Material shown:
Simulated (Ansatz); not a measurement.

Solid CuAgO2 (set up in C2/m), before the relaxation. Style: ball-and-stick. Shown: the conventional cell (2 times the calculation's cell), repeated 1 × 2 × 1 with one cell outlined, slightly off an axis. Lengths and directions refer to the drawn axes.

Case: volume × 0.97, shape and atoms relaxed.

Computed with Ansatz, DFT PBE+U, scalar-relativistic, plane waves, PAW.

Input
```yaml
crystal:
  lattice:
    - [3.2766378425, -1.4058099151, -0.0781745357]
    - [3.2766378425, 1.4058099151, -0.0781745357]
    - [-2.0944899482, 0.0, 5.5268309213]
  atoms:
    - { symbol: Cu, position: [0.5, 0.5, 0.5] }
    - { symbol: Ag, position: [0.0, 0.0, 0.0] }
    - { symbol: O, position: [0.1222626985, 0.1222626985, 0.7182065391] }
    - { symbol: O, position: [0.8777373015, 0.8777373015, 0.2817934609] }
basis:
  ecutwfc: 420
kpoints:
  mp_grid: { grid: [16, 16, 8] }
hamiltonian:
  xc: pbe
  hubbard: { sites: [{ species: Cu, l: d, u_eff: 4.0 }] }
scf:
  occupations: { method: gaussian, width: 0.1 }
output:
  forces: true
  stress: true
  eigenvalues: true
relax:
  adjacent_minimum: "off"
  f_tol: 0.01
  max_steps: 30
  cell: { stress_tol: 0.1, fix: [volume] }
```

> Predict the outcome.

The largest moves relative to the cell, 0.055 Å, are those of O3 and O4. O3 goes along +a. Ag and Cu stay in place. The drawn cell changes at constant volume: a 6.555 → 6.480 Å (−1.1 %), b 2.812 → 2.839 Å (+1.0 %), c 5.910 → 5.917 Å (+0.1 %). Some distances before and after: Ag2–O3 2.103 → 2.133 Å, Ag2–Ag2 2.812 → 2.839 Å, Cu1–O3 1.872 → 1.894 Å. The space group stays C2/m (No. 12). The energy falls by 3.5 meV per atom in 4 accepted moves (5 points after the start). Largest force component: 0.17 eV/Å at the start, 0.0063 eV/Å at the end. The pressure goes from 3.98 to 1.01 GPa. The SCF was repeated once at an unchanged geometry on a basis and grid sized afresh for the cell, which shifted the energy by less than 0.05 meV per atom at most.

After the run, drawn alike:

Assignment:
Repeat the entries above exactly, beginning at their first line and ending with the line that contains "The largest moves", with nothing added.

Expected answer:
Simulated (Ansatz); not a measurement.

Solid CuAgO2 (set up in C2/m), before the relaxation. Style: ball-and-stick. Shown: the conventional cell (2 times the calculation's cell), repeated 1 × 2 × 1 with one cell outlined, slightly off an axis. Lengths and directions refer to the drawn axes.

Case: volume × 0.97, shape and atoms relaxed.

Computed with Ansatz, DFT PBE+U, scalar-relativistic, plane waves, PAW.

Input
```yaml
crystal:
  lattice:
    - [3.2766378425, -1.4058099151, -0.0781745357]
    - [3.2766378425, 1.4058099151, -0.0781745357]
    - [-2.0944899482, 0.0, 5.5268309213]
  atoms:
    - { symbol: Cu, position: [0.5, 0.5, 0.5] }
    - { symbol: Ag, position: [0.0, 0.0, 0.0] }
    - { symbol: O, position: [0.1222626985, 0.1222626985, 0.7182065391] }
    - { symbol: O, position: [0.8777373015, 0.8777373015, 0.2817934609] }
basis:
  ecutwfc: 420
kpoints:
  mp_grid: { grid: [16, 16, 8] }
hamiltonian:
  xc: pbe
  hubbard: { sites: [{ species: Cu, l: d, u_eff: 4.0 }] }
scf:
  occupations: { method: gaussian, width: 0.1 }
output:
  forces: true
  stress: true
  eigenvalues: true
relax:
  adjacent_minimum: "off"
  f_tol: 0.01
  max_steps: 30
  cell: { stress_tol: 0.1, fix: [volume] }
```

> Predict the outcome.

The largest moves relative to the cell, 0.055 Å, are those of O3 and O4. O3 goes along +a. Ag and Cu stay in place. The drawn cell changes at constant volume: a 6.555 → 6.480 Å (−1.1 %), b 2.812 → 2.839 Å (+1.0 %), c 5.910 → 5.917 Å (+0.1 %). Some distances before and after: Ag2–O3 2.103 → 2.133 Å, Ag2–Ag2 2.812 → 2.839 Å, Cu1–O3 1.872 → 1.894 Å. The space group stays C2/m (No. 12). The energy falls by 3.5 meV per atom in 4 accepted moves (5 points after the start). Largest force component: 0.17 eV/Å at the start, 0.0063 eV/Å at the end. The pressure goes from 3.98 to 1.01 GPa. The SCF was repeated once at an unchanged geometry on a basis and grid sized afresh for the cell, which shifted the energy by less than 0.05 meV per atom at most.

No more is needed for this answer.